Assignment :: Without changing a single word, restate the entries below.

··· Provided material

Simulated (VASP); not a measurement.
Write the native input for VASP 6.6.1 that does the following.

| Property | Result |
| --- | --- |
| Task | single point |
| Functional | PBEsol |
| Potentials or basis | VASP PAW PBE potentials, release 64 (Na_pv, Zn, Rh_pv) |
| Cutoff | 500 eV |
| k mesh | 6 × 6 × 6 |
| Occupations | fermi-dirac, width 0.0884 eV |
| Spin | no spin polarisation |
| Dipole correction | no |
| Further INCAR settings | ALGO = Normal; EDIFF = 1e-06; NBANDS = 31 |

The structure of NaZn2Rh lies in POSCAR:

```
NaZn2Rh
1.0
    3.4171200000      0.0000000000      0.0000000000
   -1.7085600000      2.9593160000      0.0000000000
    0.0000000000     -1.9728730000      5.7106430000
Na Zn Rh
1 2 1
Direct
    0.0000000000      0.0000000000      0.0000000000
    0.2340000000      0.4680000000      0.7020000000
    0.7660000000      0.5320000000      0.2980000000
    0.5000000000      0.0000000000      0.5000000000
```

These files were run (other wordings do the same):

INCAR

······

Written response ::
Simulated (VASP); not a measurement.
Write the native input for VASP 6.6.1 that does the following.

| Property | Result |
| --- | --- |
| Task | single point |
| Functional | PBEsol |
| Potentials or basis | VASP PAW PBE potentials, release 64 (Na_pv, Zn, Rh_pv) |
| Cutoff | 500 eV |
| k mesh | 6 × 6 × 6 |
| Occupations | fermi-dirac, width 0.0884 eV |
| Spin | no spin polarisation |
| Dipole correction | no |
| Further INCAR settings | ALGO = Normal; EDIFF = 1e-06; NBANDS = 31 |

The structure of NaZn2Rh lies in POSCAR:

```
NaZn2Rh
1.0
    3.4171200000      0.0000000000      0.0000000000
   -1.7085600000      2.9593160000      0.0000000000
    0.0000000000     -1.9728730000      5.7106430000
Na Zn Rh
1 2 1
Direct
    0.0000000000      0.0000000000      0.0000000000
    0.2340000000      0.4680000000      0.7020000000
    0.7660000000      0.5320000000      0.2980000000
    0.5000000000      0.0000000000      0.5000000000
```

These files were run (other wordings do the same):

INCAR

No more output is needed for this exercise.